Top of Data extracts
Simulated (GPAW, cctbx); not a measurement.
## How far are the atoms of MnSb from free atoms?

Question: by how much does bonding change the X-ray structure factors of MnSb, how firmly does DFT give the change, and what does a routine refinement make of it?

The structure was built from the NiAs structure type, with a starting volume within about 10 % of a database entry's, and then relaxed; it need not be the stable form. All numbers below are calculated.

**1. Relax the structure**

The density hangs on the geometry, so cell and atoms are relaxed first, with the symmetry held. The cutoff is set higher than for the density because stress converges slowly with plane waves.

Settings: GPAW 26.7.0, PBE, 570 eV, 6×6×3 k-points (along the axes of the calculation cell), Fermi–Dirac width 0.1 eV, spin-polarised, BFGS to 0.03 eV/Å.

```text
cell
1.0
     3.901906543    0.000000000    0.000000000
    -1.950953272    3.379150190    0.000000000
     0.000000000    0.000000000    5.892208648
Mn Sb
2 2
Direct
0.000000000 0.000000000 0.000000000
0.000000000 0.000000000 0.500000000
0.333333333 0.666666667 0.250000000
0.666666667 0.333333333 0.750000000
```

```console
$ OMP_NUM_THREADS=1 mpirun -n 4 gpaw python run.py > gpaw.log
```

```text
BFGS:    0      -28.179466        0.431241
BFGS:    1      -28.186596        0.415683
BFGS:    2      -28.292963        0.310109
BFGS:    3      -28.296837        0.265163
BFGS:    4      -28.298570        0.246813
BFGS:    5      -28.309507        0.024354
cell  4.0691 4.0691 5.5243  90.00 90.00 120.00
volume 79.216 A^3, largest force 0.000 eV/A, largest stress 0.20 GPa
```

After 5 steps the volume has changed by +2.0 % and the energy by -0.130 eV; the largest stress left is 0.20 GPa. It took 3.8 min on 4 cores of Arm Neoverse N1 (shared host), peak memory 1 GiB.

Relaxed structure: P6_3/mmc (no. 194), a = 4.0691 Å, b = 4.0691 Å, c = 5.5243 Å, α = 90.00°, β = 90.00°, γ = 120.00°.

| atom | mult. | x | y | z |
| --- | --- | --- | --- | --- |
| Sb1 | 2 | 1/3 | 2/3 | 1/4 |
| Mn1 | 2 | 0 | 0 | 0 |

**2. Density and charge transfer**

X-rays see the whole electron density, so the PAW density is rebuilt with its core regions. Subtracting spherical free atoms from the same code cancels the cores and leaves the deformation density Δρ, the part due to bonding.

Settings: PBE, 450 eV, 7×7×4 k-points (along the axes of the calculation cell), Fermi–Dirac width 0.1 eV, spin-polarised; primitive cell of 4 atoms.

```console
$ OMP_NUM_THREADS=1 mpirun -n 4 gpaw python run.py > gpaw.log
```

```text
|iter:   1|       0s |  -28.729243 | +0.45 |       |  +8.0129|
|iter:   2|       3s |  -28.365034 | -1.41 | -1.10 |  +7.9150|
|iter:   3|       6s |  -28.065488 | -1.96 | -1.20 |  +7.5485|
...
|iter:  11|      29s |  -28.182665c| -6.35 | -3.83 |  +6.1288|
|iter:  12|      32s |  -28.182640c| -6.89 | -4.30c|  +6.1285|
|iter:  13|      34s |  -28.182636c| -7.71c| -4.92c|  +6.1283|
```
Bottom of Data extracts

Requirement
Copy only the entries from the first line to the line with "Question: by how", each exactly as it appears.

Exercise output
Simulated (GPAW, cctbx); not a measurement.
## How far are the atoms of MnSb from free atoms?

Question: by how much does bonding change the X-ray structure factors of MnSb, how firmly does DFT give the change, and what does a routine refinement make of it?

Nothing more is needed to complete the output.